====

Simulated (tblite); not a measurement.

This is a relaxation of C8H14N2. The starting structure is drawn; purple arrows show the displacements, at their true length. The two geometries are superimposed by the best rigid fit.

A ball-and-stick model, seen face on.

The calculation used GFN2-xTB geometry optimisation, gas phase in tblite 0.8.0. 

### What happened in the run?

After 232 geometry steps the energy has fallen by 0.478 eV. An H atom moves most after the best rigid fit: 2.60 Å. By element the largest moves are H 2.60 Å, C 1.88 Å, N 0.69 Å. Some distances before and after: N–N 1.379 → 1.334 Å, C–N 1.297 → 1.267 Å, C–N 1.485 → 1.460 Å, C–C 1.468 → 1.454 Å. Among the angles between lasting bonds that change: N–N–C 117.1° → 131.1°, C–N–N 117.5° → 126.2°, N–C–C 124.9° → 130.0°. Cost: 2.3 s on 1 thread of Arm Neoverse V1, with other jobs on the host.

====

- [Assignment]
Return all of the data precisely as it appears.

- [Written solution]
Simulated (tblite); not a measurement.

This is a relaxation of C8H14N2. The starting structure is drawn; purple arrows show the displacements, at their true length. The two geometries are superimposed by the best rigid fit.

A ball-and-stick model, seen face on.

The calculation used GFN2-xTB geometry optimisation, gas phase in tblite 0.8.0. 

### What happened in the run?

After 232 geometry steps the energy has fallen by 0.478 eV. An H atom moves most after the best rigid fit: 2.60 Å. By element the largest moves are H 2.60 Å, C 1.88 Å, N 0.69 Å. Some distances before and after: N–N 1.379 → 1.334 Å, C–N 1.297 → 1.267 Å, C–N 1.485 → 1.460 Å, C–C 1.468 → 1.454 Å. Among the angles between lasting bonds that change: N–N–C 117.1° → 131.1°, C–N–N 117.5° → 126.2°, N–C–C 124.9° → 130.0°. Cost: 2.3 s on 1 thread of Arm Neoverse V1, with other jobs on the host.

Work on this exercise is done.